Action item:
Up to and including the line with "Level of theory: RKS", output the records exactly as they appear.

Entries provided:
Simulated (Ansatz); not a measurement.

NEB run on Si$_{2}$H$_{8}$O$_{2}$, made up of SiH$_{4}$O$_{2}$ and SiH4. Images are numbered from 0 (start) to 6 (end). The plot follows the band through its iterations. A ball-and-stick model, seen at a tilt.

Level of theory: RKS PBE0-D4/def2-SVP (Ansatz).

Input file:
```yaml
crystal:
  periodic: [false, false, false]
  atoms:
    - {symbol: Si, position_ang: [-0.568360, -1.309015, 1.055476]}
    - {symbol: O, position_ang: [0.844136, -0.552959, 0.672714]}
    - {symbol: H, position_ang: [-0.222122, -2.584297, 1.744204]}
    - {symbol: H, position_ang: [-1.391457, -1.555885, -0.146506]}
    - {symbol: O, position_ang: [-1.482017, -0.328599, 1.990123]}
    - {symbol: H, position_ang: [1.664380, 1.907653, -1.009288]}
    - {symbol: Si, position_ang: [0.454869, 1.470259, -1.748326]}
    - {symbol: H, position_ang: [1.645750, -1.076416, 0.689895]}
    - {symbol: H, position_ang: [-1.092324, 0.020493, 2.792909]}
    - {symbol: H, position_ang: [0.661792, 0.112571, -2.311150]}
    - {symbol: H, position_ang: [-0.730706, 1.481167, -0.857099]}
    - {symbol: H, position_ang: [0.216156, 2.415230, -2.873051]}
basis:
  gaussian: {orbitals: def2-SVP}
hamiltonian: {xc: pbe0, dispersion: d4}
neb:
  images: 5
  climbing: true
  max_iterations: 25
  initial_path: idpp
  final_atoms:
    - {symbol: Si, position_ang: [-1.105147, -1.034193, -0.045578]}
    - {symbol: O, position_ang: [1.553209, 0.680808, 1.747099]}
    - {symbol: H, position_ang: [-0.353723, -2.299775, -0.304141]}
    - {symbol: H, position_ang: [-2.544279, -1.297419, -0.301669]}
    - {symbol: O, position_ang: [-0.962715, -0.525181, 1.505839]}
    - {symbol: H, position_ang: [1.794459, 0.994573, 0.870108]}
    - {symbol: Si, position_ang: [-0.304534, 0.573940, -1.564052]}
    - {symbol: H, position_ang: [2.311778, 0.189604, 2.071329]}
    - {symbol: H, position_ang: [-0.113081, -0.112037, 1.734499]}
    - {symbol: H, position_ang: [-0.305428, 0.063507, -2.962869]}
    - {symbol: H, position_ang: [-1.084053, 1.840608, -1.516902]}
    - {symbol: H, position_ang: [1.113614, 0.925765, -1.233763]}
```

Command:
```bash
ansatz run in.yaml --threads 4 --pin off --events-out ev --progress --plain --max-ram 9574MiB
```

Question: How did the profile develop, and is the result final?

Answer section:
Simulated (Ansatz); not a measurement.

NEB run on Si$_{2}$H$_{8}$O$_{2}$, made up of SiH$_{4}$O$_{2}$ and SiH4. Images are numbered from 0 (start) to 6 (end). The plot follows the band through its iterations. A ball-and-stick model, seen at a tilt.

Level of theory: RKS PBE0-D4/def2-SVP (Ansatz).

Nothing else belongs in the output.